## Work order
Using the listing below, retype exactly the lines starting at the one with "# SbP5: from" and ending at the one with "The end of the", and include both.

(Recorded information Opens)

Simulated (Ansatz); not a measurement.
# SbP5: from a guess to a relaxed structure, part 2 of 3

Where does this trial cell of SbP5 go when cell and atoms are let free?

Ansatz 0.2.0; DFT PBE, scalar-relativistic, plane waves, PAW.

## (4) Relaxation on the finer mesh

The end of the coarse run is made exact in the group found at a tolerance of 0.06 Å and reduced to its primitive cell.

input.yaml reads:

(Recorded information Closes)

## Response box
# SbP5: from a guess to a relaxed structure, part 2 of 3

Where does this trial cell of SbP5 go when cell and atoms are let free?

Ansatz 0.2.0; DFT PBE, scalar-relativistic, plane waves, PAW.

## (4) Relaxation on the finer mesh

The end of the coarse run is made exact in the group found at a tolerance of 0.06 Å and reduced to its primitive cell.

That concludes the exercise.